- Brief: Up to and including the line that contains "Quantity: first ionisation", write out each line of the material from its first line, exactly.

- Data shown:
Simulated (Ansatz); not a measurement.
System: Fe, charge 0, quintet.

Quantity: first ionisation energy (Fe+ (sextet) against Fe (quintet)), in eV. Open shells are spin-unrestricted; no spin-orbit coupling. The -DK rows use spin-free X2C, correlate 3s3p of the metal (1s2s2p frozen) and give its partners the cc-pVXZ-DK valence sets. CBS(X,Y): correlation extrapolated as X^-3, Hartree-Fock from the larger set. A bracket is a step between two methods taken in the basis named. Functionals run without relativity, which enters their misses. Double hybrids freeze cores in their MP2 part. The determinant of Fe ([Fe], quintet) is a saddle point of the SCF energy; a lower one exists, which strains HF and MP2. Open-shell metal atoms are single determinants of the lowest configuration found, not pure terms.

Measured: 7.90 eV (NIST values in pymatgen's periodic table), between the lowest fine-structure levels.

- Task output:
Simulated (Ansatz); not a measurement.
System: Fe, charge 0, quintet.

Quantity: first ionisation energy (Fe+ (sextet) against Fe (quintet)), in eV. Open shells are spin-unrestricted; no spin-orbit coupling. The -DK rows use spin-free X2C, correlate 3s3p of the metal (1s2s2p frozen) and give its partners the cc-pVXZ-DK valence sets. CBS(X,Y): correlation extrapolated as X^-3, Hartree-Fock from the larger set. A bracket is a step between two methods taken in the basis named. Functionals run without relativity, which enters their misses. Double hybrids freeze cores in their MP2 part. The determinant of Fe ([Fe], quintet) is a saddle point of the SCF energy; a lower one exists, which strains HF and MP2. Open-shell metal atoms are single determinants of the lowest configuration found, not pure terms.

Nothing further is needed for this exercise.